## ACTIVITY
What you return has to match the listing below line for line.

## DATASET RECORDS
# # # # #

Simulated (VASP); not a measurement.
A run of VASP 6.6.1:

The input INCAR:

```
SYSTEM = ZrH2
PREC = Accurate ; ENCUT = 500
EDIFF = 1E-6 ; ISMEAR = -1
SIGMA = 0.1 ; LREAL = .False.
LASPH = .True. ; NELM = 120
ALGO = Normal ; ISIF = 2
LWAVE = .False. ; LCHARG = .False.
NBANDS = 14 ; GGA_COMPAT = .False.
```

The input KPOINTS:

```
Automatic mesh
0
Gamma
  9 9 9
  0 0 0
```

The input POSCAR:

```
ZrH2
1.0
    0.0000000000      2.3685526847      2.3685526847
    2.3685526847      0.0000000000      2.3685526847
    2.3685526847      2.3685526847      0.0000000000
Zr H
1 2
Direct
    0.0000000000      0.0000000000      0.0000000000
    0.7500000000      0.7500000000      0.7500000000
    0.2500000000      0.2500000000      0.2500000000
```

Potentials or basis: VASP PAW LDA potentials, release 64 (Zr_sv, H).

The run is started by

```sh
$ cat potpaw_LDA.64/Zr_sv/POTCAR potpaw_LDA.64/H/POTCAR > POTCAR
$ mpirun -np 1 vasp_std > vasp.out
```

# # # # #

## ANSWER BOX
Simulated (VASP); not a measurement.
A run of VASP 6.6.1:

The input INCAR:

```
SYSTEM = ZrH2
PREC = Accurate ; ENCUT = 500
EDIFF = 1E-6 ; ISMEAR = -1
SIGMA = 0.1 ; LREAL = .False.
LASPH = .True. ; NELM = 120
ALGO = Normal ; ISIF = 2
LWAVE = .False. ; LCHARG = .False.
NBANDS = 14 ; GGA_COMPAT = .False.
```

The input KPOINTS:

```
Automatic mesh
0
Gamma
  9 9 9
  0 0 0
```

The input POSCAR:

```
ZrH2
1.0
    0.0000000000      2.3685526847      2.3685526847
    2.3685526847      0.0000000000      2.3685526847
    2.3685526847      2.3685526847      0.0000000000
Zr H
1 2
Direct
    0.0000000000      0.0000000000      0.0000000000
    0.7500000000      0.7500000000      0.7500000000
    0.2500000000      0.2500000000      0.2500000000
```

Potentials or basis: VASP PAW LDA potentials, release 64 (Zr_sv, H).

The run is started by

```sh
$ cat potpaw_LDA.64/Zr_sv/POTCAR potpaw_LDA.64/H/POTCAR > POTCAR
$ mpirun -np 1 vasp_std > vasp.out
```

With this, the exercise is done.